Raw data:
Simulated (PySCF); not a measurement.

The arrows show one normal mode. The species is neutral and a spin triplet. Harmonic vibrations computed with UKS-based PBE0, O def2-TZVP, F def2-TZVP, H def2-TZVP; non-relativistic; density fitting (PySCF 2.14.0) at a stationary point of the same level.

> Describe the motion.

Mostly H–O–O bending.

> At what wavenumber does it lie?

Assignment:
Copy the entries word for word. Leave nothing out.

Answer area:
Simulated (PySCF); not a measurement.

The arrows show one normal mode. The species is neutral and a spin triplet. Harmonic vibrations computed with UKS-based PBE0, O def2-TZVP, F def2-TZVP, H def2-TZVP; non-relativistic; density fitting (PySCF 2.14.0) at a stationary point of the same level.

> Describe the motion.

Mostly H–O–O bending.

> At what wavenumber does it lie?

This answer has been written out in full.